• _DATA FOR REVIEW_:
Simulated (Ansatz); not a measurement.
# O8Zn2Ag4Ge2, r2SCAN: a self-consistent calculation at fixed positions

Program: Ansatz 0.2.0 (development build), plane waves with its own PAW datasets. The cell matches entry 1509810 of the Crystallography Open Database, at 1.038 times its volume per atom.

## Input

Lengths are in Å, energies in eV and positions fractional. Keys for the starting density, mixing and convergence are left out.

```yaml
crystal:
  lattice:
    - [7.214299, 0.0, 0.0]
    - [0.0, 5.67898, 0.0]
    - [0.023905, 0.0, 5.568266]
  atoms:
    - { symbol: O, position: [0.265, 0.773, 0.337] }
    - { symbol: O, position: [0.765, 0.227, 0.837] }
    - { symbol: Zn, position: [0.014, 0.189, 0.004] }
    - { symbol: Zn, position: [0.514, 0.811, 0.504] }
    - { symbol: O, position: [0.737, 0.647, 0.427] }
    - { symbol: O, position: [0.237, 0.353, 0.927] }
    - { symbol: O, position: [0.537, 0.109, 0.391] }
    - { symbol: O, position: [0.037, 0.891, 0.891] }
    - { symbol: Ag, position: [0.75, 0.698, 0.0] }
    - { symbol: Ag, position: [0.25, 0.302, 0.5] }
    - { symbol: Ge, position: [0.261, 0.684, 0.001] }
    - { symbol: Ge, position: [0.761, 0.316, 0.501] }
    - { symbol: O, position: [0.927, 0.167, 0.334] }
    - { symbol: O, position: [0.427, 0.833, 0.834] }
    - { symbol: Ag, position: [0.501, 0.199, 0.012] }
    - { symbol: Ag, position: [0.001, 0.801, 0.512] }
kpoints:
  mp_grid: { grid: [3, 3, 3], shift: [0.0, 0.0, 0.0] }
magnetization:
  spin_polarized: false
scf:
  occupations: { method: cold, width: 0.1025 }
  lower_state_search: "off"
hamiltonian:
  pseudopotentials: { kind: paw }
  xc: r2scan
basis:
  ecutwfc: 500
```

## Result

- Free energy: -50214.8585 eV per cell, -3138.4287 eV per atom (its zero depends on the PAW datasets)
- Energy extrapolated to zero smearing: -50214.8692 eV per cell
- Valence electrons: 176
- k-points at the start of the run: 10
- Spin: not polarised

• _ACTIVITY_:
Begin at the top of the records above and quote each line exactly, ending with the line that contains "- Valence electrons: 176".

• _RESPONSE AREA_:
Simulated (Ansatz); not a measurement.
# O8Zn2Ag4Ge2, r2SCAN: a self-consistent calculation at fixed positions

Program: Ansatz 0.2.0 (development build), plane waves with its own PAW datasets. The cell matches entry 1509810 of the Crystallography Open Database, at 1.038 times its volume per atom.

## Input

Lengths are in Å, energies in eV and positions fractional. Keys for the starting density, mixing and convergence are left out.

```yaml
crystal:
  lattice:
    - [7.214299, 0.0, 0.0]
    - [0.0, 5.67898, 0.0]
    - [0.023905, 0.0, 5.568266]
  atoms:
    - { symbol: O, position: [0.265, 0.773, 0.337] }
    - { symbol: O, position: [0.765, 0.227, 0.837] }
    - { symbol: Zn, position: [0.014, 0.189, 0.004] }
    - { symbol: Zn, position: [0.514, 0.811, 0.504] }
    - { symbol: O, position: [0.737, 0.647, 0.427] }
    - { symbol: O, position: [0.237, 0.353, 0.927] }
    - { symbol: O, position: [0.537, 0.109, 0.391] }
    - { symbol: O, position: [0.037, 0.891, 0.891] }
    - { symbol: Ag, position: [0.75, 0.698, 0.0] }
    - { symbol: Ag, position: [0.25, 0.302, 0.5] }
    - { symbol: Ge, position: [0.261, 0.684, 0.001] }
    - { symbol: Ge, position: [0.761, 0.316, 0.501] }
    - { symbol: O, position: [0.927, 0.167, 0.334] }
    - { symbol: O, position: [0.427, 0.833, 0.834] }
    - { symbol: Ag, position: [0.501, 0.199, 0.012] }
    - { symbol: Ag, position: [0.001, 0.801, 0.512] }
kpoints:
  mp_grid: { grid: [3, 3, 3], shift: [0.0, 0.0, 0.0] }
magnetization:
  spin_polarized: false
scf:
  occupations: { method: cold, width: 0.1025 }
  lower_state_search: "off"
hamiltonian:
  pseudopotentials: { kind: paw }
  xc: r2scan
basis:
  ecutwfc: 500
```

## Result

- Free energy: -50214.8585 eV per cell, -3138.4287 eV per atom (its zero depends on the PAW datasets)
- Energy extrapolated to zero smearing: -50214.8692 eV per cell
- Valence electrons: 176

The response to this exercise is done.